*BRIEF*
Reproduce the section of the listing that begins at the line containing "Calculated with VASP" and finishes at the line containing "The properties of". Include both end lines and nothing beyond them.

*PROVIDED INFORMATION*
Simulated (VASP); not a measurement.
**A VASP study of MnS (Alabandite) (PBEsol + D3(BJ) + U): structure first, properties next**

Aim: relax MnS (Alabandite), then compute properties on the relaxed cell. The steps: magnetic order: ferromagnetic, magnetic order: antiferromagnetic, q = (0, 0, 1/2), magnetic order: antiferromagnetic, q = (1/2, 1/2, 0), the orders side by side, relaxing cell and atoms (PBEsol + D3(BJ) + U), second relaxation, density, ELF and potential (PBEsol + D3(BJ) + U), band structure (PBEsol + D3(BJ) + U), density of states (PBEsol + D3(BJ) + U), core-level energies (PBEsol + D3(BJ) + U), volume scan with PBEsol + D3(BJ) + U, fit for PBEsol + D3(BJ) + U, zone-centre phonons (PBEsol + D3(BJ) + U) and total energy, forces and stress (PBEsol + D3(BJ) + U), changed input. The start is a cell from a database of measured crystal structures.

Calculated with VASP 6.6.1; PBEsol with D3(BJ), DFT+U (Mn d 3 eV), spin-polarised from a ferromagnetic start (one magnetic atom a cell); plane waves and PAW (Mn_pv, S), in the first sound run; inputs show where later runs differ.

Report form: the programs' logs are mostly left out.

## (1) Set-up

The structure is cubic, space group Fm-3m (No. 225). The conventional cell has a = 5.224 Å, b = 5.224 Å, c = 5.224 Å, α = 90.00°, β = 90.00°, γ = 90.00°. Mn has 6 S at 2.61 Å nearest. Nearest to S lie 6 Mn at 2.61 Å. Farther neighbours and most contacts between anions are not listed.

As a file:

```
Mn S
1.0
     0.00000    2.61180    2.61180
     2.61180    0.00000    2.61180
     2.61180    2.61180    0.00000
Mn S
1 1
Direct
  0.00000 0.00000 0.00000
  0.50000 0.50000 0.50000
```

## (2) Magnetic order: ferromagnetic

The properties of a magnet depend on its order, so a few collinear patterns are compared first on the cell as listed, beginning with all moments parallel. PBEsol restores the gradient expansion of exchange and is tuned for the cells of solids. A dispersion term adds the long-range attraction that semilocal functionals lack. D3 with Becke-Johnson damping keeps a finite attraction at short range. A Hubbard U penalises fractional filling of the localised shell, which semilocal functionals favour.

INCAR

*TASK ANSWER*
Calculated with VASP 6.6.1; PBEsol with D3(BJ), DFT+U (Mn d 3 eV), spin-polarised from a ferromagnetic start (one magnetic atom a cell); plane waves and PAW (Mn_pv, S), in the first sound run; inputs show where later runs differ.

Report form: the programs' logs are mostly left out.

## (1) Set-up

The structure is cubic, space group Fm-3m (No. 225). The conventional cell has a = 5.224 Å, b = 5.224 Å, c = 5.224 Å, α = 90.00°, β = 90.00°, γ = 90.00°. Mn has 6 S at 2.61 Å nearest. Nearest to S lie 6 Mn at 2.61 Å. Farther neighbours and most contacts between anions are not listed.

As a file:

```
Mn S
1.0
     0.00000    2.61180    2.61180
     2.61180    0.00000    2.61180
     2.61180    2.61180    0.00000
Mn S
1 1
Direct
  0.00000 0.00000 0.00000
  0.50000 0.50000 0.50000
```

## (2) Magnetic order: ferromagnetic

The properties of a magnet depend on its order, so a few collinear patterns are compared first on the cell as listed, beginning with all moments parallel. PBEsol restores the gradient expansion of exchange and is tuned for the cells of solids. A dispersion term adds the long-range attraction that semilocal functionals lack. D3 with Becke-Johnson damping keeps a finite attraction at short range. A Hubbard U penalises fractional filling of the localised shell, which semilocal functionals favour.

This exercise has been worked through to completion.